:: Work order ::
Copy the records below character for character.

=====

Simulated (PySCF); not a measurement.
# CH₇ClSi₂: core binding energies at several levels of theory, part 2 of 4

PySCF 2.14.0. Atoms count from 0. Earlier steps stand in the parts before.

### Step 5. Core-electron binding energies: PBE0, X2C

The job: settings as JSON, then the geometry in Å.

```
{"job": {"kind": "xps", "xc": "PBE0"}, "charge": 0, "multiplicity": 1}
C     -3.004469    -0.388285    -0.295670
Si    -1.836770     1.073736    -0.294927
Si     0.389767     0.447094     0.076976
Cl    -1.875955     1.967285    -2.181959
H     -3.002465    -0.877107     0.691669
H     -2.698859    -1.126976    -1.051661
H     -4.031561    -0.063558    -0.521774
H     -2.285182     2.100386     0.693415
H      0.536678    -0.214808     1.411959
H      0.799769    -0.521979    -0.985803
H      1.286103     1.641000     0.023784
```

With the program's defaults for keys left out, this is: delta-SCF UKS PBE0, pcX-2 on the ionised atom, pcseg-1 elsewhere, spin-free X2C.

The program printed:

=====

:: Your response ::
Simulated (PySCF); not a measurement.
# CH₇ClSi₂: core binding energies at several levels of theory, part 2 of 4

PySCF 2.14.0. Atoms count from 0. Earlier steps stand in the parts before.

### Step 5. Core-electron binding energies: PBE0, X2C

The job: settings as JSON, then the geometry in Å.

```
{"job": {"kind": "xps", "xc": "PBE0"}, "charge": 0, "multiplicity": 1}
C     -3.004469    -0.388285    -0.295670
Si    -1.836770     1.073736    -0.294927
Si     0.389767     0.447094     0.076976
Cl    -1.875955     1.967285    -2.181959
H     -3.002465    -0.877107     0.691669
H     -2.698859    -1.126976    -1.051661
H     -4.031561    -0.063558    -0.521774
H     -2.285182     2.100386     0.693415
H      0.536678    -0.214808     1.411959
H      0.799769    -0.521979    -0.985803
H      1.286103     1.641000     0.023784
```

With the program's defaults for keys left out, this is: delta-SCF UKS PBE0, pcX-2 on the ionised atom, pcseg-1 elsewhere, spin-free X2C.

The program printed:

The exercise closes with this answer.